__________

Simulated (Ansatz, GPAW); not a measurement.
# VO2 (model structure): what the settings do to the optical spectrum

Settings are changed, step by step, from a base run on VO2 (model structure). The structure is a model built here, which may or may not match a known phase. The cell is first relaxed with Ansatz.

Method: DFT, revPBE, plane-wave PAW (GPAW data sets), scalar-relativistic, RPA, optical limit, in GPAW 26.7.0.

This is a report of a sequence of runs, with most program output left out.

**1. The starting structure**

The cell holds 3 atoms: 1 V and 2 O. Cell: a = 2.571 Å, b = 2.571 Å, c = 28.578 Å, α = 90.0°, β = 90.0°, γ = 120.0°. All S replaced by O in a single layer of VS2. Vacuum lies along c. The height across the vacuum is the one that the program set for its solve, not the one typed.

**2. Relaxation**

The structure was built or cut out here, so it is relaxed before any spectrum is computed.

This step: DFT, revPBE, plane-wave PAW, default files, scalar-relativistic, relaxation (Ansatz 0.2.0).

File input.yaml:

__________

* _TASK ITEM_
Write out word for word only the lines from the start of the entries down to the line with "The starting structure**", please, including both ends.

* _EXERCISE RESULT_
Simulated (Ansatz, GPAW); not a measurement.
# VO2 (model structure): what the settings do to the optical spectrum

Settings are changed, step by step, from a base run on VO2 (model structure). The structure is a model built here, which may or may not match a known phase. The cell is first relaxed with Ansatz.

Method: DFT, revPBE, plane-wave PAW (GPAW data sets), scalar-relativistic, RPA, optical limit, in GPAW 26.7.0.

This is a report of a sequence of runs, with most program output left out.

**1. The starting structure**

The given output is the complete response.